- **ACTIVITY**
In the records below, begin at the line that has "The calculation used" and stop after the line that has "Answer: Hydrogen: up"; quote those lines verbatim and nothing more.

- **PROVIDED MATERIAL**
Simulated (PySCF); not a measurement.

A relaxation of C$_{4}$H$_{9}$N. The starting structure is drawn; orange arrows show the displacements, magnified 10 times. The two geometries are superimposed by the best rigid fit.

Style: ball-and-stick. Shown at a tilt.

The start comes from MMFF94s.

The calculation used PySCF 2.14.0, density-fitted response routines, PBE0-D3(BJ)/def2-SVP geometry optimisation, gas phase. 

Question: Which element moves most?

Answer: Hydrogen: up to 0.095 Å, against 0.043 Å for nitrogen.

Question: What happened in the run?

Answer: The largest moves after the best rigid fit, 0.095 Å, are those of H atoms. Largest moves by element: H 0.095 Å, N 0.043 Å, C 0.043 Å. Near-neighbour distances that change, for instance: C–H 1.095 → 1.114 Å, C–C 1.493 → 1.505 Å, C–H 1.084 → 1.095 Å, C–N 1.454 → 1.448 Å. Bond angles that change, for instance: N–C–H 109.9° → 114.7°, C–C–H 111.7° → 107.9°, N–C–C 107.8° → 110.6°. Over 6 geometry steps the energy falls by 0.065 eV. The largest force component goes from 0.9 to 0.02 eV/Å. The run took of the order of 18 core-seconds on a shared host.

- **WRITTEN REPLY**
The calculation used PySCF 2.14.0, density-fitted response routines, PBE0-D3(BJ)/def2-SVP geometry optimisation, gas phase. 

Question: Which element moves most?

Answer: Hydrogen: up to 0.095 Å, against 0.043 Å for nitrogen.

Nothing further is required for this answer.